------ Supplied data
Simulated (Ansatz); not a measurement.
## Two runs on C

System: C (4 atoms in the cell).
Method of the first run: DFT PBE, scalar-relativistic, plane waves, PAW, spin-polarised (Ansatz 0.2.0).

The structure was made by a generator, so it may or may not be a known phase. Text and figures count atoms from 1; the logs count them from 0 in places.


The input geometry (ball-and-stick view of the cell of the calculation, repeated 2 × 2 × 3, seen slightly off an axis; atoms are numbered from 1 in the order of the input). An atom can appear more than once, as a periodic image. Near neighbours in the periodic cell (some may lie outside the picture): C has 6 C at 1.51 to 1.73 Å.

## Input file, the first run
------------

- **Assignment**:
Quote all the records. Keep every word exact.

- **Reply**:
Simulated (Ansatz); not a measurement.
## Two runs on C

System: C (4 atoms in the cell).
Method of the first run: DFT PBE, scalar-relativistic, plane waves, PAW, spin-polarised (Ansatz 0.2.0).

The structure was made by a generator, so it may or may not be a known phase. Text and figures count atoms from 1; the logs count them from 0 in places.


The input geometry (ball-and-stick view of the cell of the calculation, repeated 2 × 2 × 3, seen slightly off an axis; atoms are numbered from 1 in the order of the input). An atom can appear more than once, as a periodic image. Near neighbours in the periodic cell (some may lie outside the picture): C has 6 C at 1.51 to 1.73 Å.

## Input file, the first run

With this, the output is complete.